::: Information supplied :::

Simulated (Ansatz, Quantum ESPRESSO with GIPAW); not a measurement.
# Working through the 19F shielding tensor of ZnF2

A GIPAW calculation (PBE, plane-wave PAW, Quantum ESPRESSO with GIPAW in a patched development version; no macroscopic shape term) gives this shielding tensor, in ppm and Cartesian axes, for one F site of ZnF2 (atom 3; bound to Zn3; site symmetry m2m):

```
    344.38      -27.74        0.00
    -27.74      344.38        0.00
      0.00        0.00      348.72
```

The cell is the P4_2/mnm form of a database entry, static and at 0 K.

:::

#### [Work request]
Please return all of the entries shown above, exactly as they stand.

#### [Exercise solution]
Simulated (Ansatz, Quantum ESPRESSO with GIPAW); not a measurement.
# Working through the 19F shielding tensor of ZnF2

A GIPAW calculation (PBE, plane-wave PAW, Quantum ESPRESSO with GIPAW in a patched development version; no macroscopic shape term) gives this shielding tensor, in ppm and Cartesian axes, for one F site of ZnF2 (atom 3; bound to Zn3; site symmetry m2m):

```
    344.38      -27.74        0.00
    -27.74      344.38        0.00
      0.00        0.00      348.72
```

The cell is the P4_2/mnm form of a database entry, static and at 0 K.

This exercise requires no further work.